#### Action item:
Repeat the listing in full, preserving every character.

--- START ---
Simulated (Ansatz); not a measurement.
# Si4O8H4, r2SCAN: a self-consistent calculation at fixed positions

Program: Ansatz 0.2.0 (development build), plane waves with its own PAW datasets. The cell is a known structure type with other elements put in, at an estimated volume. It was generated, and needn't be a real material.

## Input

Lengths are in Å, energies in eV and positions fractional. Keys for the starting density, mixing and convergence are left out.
--- END ---

#### Written response:
Simulated (Ansatz); not a measurement.
# Si4O8H4, r2SCAN: a self-consistent calculation at fixed positions

Program: Ansatz 0.2.0 (development build), plane waves with its own PAW datasets. The cell is a known structure type with other elements put in, at an estimated volume. It was generated, and needn't be a real material.

## Input

Lengths are in Å, energies in eV and positions fractional. Keys for the starting density, mixing and convergence are left out.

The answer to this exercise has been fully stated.